+++ Source information

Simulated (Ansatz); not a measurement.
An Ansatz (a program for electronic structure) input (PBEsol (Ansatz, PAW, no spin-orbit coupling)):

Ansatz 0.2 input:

++++++

[Activity] Return all of the material verbatim, with no line left out.

[Problem solution]
Simulated (Ansatz); not a measurement.
An Ansatz (a program for electronic structure) input (PBEsol (Ansatz, PAW, no spin-orbit coupling)):

Ansatz 0.2 input:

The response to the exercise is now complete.